WORK ITEM
Please return the lines below verbatim, beginning at the one that has "11.000 eV |" and stopping after the one that has "shared host |", and add no other lines.

(LISTED RECORDS Opens)

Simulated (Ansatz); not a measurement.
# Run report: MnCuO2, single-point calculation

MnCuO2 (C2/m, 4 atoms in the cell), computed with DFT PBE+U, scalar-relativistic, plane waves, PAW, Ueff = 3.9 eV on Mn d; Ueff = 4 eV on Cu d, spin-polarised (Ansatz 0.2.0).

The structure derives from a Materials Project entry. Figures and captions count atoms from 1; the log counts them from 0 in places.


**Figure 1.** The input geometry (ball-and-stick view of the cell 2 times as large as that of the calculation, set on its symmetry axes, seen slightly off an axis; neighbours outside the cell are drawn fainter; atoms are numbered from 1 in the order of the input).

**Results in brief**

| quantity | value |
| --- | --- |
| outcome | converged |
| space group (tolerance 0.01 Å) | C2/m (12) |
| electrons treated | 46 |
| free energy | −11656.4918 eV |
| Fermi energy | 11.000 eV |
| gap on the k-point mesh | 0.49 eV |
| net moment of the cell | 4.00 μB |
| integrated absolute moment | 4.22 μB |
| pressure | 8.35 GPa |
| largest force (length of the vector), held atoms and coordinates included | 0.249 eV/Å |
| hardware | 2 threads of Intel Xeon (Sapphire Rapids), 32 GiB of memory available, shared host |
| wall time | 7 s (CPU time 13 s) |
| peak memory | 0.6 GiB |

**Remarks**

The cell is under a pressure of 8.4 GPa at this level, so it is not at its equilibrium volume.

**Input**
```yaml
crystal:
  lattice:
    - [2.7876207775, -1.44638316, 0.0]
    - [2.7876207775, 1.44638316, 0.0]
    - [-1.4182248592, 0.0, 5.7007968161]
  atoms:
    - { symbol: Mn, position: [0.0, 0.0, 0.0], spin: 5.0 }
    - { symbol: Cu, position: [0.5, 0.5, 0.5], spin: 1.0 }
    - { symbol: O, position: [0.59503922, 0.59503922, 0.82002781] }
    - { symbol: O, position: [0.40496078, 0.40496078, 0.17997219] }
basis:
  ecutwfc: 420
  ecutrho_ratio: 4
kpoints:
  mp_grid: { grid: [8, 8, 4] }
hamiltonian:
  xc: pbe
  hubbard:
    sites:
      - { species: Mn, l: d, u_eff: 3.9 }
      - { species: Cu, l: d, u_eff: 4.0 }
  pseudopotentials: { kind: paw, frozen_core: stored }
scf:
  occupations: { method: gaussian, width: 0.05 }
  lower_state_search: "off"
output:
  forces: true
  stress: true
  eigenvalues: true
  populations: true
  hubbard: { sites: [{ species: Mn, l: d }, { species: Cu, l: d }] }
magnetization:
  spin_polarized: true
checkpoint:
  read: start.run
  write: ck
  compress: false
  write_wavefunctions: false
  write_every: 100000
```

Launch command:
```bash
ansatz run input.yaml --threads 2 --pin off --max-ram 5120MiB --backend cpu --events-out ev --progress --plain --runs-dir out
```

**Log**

(LISTED RECORDS Closes)

EXERCISE OUTPUT
| Fermi energy | 11.000 eV |
| gap on the k-point mesh | 0.49 eV |
| net moment of the cell | 4.00 μB |
| integrated absolute moment | 4.22 μB |
| pressure | 8.35 GPa |
| largest force (length of the vector), held atoms and coordinates included | 0.249 eV/Å |
| hardware | 2 threads of Intel Xeon (Sapphire Rapids), 32 GiB of memory available, shared host |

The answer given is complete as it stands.